# SOURCE DATA:
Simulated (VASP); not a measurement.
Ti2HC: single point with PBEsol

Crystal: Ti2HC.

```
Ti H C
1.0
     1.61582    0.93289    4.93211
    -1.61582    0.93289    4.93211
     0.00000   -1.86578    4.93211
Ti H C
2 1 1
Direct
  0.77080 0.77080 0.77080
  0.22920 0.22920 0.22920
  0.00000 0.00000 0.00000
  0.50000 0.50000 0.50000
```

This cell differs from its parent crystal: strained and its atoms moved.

# EXERCISE:
Repeat the material in full. Nothing may differ.

# TASK SOLUTION:
Simulated (VASP); not a measurement.
Ti2HC: single point with PBEsol

Crystal: Ti2HC.

```
Ti H C
1.0
     1.61582    0.93289    4.93211
    -1.61582    0.93289    4.93211
     0.00000   -1.86578    4.93211
Ti H C
2 1 1
Direct
  0.77080 0.77080 0.77080
  0.22920 0.22920 0.22920
  0.00000 0.00000 0.00000
  0.50000 0.50000 0.50000
```

This cell differs from its parent crystal: strained and its atoms moved.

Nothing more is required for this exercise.